═════ The data

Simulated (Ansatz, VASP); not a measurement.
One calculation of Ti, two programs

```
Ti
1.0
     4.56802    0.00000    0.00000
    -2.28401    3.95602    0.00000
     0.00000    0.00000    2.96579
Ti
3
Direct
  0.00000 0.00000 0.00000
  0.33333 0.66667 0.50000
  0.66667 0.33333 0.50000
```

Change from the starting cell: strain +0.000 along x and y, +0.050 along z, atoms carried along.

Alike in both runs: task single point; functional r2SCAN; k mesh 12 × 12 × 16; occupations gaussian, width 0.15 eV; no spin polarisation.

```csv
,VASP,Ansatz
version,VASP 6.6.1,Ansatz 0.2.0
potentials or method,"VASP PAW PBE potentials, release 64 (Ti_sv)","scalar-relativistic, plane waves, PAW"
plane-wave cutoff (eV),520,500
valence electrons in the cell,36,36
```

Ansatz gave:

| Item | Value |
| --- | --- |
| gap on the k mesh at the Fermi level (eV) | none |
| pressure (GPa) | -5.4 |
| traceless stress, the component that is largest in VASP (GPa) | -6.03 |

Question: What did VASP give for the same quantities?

══════════

Each line from the top of the entries above through the line containing "(GPa) | -6.03 |" must be transcribed exactly, and no other line may appear.

- [Response box]:
Simulated (Ansatz, VASP); not a measurement.
One calculation of Ti, two programs

```
Ti
1.0
     4.56802    0.00000    0.00000
    -2.28401    3.95602    0.00000
     0.00000    0.00000    2.96579
Ti
3
Direct
  0.00000 0.00000 0.00000
  0.33333 0.66667 0.50000
  0.66667 0.33333 0.50000
```

Change from the starting cell: strain +0.000 along x and y, +0.050 along z, atoms carried along.

Alike in both runs: task single point; functional r2SCAN; k mesh 12 × 12 × 16; occupations gaussian, width 0.15 eV; no spin polarisation.

```csv
,VASP,Ansatz
version,VASP 6.6.1,Ansatz 0.2.0
potentials or method,"VASP PAW PBE potentials, release 64 (Ti_sv)","scalar-relativistic, plane waves, PAW"
plane-wave cutoff (eV),520,500
valence electrons in the cell,36,36
```

Ansatz gave:

| Item | Value |
| --- | --- |
| gap on the k mesh at the Fermi level (eV) | none |
| pressure (GPa) | -5.4 |
| traceless stress, the component that is largest in VASP (GPa) | -6.03 |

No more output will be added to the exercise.